● BRIEF: Start the output with the opening line of the listing below and continue, reproducing each line exactly, up to and including the line that contains "All numbers are".

━━━━━━━━

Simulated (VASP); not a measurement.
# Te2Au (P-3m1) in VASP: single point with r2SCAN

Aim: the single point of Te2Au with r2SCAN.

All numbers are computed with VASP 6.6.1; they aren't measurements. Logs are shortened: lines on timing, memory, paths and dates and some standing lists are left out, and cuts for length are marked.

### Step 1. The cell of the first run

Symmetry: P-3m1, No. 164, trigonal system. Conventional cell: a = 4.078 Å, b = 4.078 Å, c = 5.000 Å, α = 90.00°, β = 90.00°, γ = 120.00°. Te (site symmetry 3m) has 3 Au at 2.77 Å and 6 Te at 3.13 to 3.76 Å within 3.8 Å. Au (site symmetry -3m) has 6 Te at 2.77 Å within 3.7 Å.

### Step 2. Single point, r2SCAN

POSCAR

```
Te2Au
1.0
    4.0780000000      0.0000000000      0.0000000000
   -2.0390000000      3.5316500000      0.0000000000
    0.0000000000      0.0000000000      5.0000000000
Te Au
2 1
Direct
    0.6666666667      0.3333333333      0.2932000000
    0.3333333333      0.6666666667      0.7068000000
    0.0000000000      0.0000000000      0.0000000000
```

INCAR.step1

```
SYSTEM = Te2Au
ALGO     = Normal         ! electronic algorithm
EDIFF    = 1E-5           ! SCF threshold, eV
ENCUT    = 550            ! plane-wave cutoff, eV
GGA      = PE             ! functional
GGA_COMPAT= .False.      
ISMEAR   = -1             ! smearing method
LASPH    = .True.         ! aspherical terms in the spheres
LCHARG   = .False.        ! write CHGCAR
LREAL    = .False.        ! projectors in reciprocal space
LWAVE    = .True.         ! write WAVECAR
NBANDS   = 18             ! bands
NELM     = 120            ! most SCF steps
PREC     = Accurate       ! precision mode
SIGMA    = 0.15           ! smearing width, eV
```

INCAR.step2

━━━━━━━━

● EXPECTED ANSWER:
Simulated (VASP); not a measurement.
# Te2Au (P-3m1) in VASP: single point with r2SCAN

Aim: the single point of Te2Au with r2SCAN.

All numbers are computed with VASP 6.6.1; they aren't measurements. Logs are shortened: lines on timing, memory, paths and dates and some standing lists are left out, and cuts for length are marked.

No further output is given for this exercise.